EXTRACTED MATERIAL:
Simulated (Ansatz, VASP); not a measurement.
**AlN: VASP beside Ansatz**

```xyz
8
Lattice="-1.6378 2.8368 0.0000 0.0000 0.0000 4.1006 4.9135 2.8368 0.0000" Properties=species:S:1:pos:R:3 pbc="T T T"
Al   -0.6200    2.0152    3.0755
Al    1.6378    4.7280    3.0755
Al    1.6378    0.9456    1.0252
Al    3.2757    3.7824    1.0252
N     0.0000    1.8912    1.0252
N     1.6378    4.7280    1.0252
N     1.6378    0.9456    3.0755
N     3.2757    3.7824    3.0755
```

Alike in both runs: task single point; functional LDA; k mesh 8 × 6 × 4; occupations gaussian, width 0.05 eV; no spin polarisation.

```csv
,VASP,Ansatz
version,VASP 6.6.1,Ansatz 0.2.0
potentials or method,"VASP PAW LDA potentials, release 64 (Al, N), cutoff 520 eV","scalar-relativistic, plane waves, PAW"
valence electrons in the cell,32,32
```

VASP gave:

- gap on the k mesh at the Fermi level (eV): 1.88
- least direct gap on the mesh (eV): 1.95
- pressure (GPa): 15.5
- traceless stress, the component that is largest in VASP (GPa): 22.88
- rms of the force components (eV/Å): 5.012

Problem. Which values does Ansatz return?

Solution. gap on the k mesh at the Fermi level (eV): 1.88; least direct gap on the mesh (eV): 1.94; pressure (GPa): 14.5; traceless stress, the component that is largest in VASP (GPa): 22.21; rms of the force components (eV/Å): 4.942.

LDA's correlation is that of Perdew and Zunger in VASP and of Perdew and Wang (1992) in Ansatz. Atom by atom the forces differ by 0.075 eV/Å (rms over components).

WORK INSTRUCTION:
Output, unchanged, the lines of the listing above from the first one through the one holding "Solution. gap on". Leave out every line after it.

YOUR SOLUTION:
Simulated (Ansatz, VASP); not a measurement.
**AlN: VASP beside Ansatz**

```xyz
8
Lattice="-1.6378 2.8368 0.0000 0.0000 0.0000 4.1006 4.9135 2.8368 0.0000" Properties=species:S:1:pos:R:3 pbc="T T T"
Al   -0.6200    2.0152    3.0755
Al    1.6378    4.7280    3.0755
Al    1.6378    0.9456    1.0252
Al    3.2757    3.7824    1.0252
N     0.0000    1.8912    1.0252
N     1.6378    4.7280    1.0252
N     1.6378    0.9456    3.0755
N     3.2757    3.7824    3.0755
```

Alike in both runs: task single point; functional LDA; k mesh 8 × 6 × 4; occupations gaussian, width 0.05 eV; no spin polarisation.

```csv
,VASP,Ansatz
version,VASP 6.6.1,Ansatz 0.2.0
potentials or method,"VASP PAW LDA potentials, release 64 (Al, N), cutoff 520 eV","scalar-relativistic, plane waves, PAW"
valence electrons in the cell,32,32
```

VASP gave:

- gap on the k mesh at the Fermi level (eV): 1.88
- least direct gap on the mesh (eV): 1.95
- pressure (GPa): 15.5
- traceless stress, the component that is largest in VASP (GPa): 22.88
- rms of the force components (eV/Å): 5.012

Problem. Which values does Ansatz return?

Solution. gap on the k mesh at the Fermi level (eV): 1.88; least direct gap on the mesh (eV): 1.94; pressure (GPa): 14.5; traceless stress, the component that is largest in VASP (GPa): 22.21; rms of the force components (eV/Å): 4.942.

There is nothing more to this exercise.